- Work order -
Output the full set of records exactly.

-- Opening Marker --

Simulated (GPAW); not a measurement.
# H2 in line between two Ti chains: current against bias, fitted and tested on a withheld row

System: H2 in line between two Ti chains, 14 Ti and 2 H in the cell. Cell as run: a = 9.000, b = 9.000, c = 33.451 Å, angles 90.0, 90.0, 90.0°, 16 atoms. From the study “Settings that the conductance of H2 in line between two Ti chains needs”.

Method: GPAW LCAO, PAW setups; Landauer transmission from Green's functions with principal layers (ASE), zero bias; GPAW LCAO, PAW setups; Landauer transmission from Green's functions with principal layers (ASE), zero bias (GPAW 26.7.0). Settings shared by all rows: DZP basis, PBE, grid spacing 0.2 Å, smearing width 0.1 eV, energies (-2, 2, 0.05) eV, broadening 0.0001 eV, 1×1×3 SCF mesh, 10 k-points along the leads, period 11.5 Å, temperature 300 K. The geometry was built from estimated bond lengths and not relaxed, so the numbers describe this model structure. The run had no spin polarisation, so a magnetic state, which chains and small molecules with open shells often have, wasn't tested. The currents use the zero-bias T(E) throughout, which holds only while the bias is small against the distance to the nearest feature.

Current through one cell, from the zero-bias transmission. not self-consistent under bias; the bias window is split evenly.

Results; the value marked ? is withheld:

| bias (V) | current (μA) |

-- Closing Marker --

- Written reply -
Simulated (GPAW); not a measurement.
# H2 in line between two Ti chains: current against bias, fitted and tested on a withheld row

System: H2 in line between two Ti chains, 14 Ti and 2 H in the cell. Cell as run: a = 9.000, b = 9.000, c = 33.451 Å, angles 90.0, 90.0, 90.0°, 16 atoms. From the study “Settings that the conductance of H2 in line between two Ti chains needs”.

Method: GPAW LCAO, PAW setups; Landauer transmission from Green's functions with principal layers (ASE), zero bias; GPAW LCAO, PAW setups; Landauer transmission from Green's functions with principal layers (ASE), zero bias (GPAW 26.7.0). Settings shared by all rows: DZP basis, PBE, grid spacing 0.2 Å, smearing width 0.1 eV, energies (-2, 2, 0.05) eV, broadening 0.0001 eV, 1×1×3 SCF mesh, 10 k-points along the leads, period 11.5 Å, temperature 300 K. The geometry was built from estimated bond lengths and not relaxed, so the numbers describe this model structure. The run had no spin polarisation, so a magnetic state, which chains and small molecules with open shells often have, wasn't tested. The currents use the zero-bias T(E) throughout, which holds only while the bias is small against the distance to the nearest feature.

Current through one cell, from the zero-bias transmission. not self-consistent under bias; the bias window is split evenly.

Results; the value marked ? is withheld:

| bias (V) | current (μA) |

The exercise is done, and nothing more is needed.